Data listing ->
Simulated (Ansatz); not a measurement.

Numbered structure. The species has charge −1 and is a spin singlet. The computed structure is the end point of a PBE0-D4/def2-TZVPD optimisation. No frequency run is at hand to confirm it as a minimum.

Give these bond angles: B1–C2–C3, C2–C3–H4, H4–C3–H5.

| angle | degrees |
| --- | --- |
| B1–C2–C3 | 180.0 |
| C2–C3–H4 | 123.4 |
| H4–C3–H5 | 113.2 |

Exercise -> Each record should be repeated in full, exactly as it is written.

Result ->
Simulated (Ansatz); not a measurement.

Numbered structure. The species has charge −1 and is a spin singlet. The computed structure is the end point of a PBE0-D4/def2-TZVPD optimisation. No frequency run is at hand to confirm it as a minimum.

Give these bond angles: B1–C2–C3, C2–C3–H4, H4–C3–H5.

| angle | degrees |
| --- | --- |
| B1–C2–C3 | 180.0 |
| C2–C3–H4 | 123.4 |
| H4–C3–H5 | 113.2 |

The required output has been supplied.